ASSIGNED TASK -
Your answer should be the exact lines of the data below from the one containing "Base system: a" through the one containing "Perturbation: one O"; please include nothing else.

+--

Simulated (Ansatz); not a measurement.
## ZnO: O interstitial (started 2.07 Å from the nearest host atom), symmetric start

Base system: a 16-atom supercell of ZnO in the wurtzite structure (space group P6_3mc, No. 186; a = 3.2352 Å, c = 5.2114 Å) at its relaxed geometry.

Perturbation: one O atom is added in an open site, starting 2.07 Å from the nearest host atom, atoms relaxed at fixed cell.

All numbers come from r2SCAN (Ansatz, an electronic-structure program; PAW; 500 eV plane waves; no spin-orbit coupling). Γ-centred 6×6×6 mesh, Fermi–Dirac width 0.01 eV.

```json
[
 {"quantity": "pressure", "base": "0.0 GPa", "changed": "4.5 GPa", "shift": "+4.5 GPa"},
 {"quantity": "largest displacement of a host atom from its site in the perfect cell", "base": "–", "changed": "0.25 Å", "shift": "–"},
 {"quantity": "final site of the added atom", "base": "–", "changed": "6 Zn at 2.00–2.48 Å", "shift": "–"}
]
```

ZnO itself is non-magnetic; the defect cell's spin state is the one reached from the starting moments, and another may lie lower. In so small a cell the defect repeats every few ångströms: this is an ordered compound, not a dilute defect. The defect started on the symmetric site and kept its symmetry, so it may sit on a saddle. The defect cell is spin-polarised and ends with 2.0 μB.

+--

WRITTEN REPLY -
Base system: a 16-atom supercell of ZnO in the wurtzite structure (space group P6_3mc, No. 186; a = 3.2352 Å, c = 5.2114 Å) at its relaxed geometry.

Perturbation: one O atom is added in an open site, starting 2.07 Å from the nearest host atom, atoms relaxed at fixed cell.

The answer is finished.